Required action =
The line containing "## (1) The structure" marks the end; copy exactly all lines from the start of the material up to and including it.

Data for analysis =
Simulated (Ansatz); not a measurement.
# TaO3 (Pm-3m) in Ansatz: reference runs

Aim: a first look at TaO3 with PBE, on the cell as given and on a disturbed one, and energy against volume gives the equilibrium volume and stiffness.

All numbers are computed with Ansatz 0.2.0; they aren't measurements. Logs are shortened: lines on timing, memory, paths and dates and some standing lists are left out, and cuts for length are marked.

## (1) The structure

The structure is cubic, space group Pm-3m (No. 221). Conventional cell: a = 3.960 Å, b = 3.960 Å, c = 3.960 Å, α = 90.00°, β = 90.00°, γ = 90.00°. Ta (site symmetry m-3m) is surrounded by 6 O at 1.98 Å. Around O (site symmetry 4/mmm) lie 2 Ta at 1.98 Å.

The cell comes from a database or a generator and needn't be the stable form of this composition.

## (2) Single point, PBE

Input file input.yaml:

Written reply =
Simulated (Ansatz); not a measurement.
# TaO3 (Pm-3m) in Ansatz: reference runs

Aim: a first look at TaO3 with PBE, on the cell as given and on a disturbed one, and energy against volume gives the equilibrium volume and stiffness.

All numbers are computed with Ansatz 0.2.0; they aren't measurements. Logs are shortened: lines on timing, memory, paths and dates and some standing lists are left out, and cuts for length are marked.

## (1) The structure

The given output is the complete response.